(Activity):
The following data has a line with "a compressed cell)." and a line with "The pressure is its mean diagonal, 3.50 GPa.". Write out exactly those lines and all the lines between them.

(Data to examine):
*** Begin section ***

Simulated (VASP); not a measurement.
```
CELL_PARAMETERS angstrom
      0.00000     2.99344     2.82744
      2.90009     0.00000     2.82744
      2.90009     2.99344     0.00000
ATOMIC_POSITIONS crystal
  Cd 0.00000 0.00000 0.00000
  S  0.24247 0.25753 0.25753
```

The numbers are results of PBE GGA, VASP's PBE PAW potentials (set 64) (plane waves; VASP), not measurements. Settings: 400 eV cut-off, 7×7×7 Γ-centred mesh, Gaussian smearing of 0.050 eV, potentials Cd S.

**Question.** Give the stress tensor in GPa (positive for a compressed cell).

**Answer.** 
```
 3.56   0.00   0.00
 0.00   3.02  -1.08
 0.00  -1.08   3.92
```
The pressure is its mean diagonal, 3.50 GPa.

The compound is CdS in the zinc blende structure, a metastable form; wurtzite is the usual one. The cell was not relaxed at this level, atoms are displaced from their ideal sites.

*** End section ***

(Your solution):
**Question.** Give the stress tensor in GPa (positive for a compressed cell).

**Answer.** 
```
 3.56   0.00   0.00
 0.00   3.02  -1.08
 0.00  -1.08   3.92
```
The pressure is its mean diagonal, 3.50 GPa.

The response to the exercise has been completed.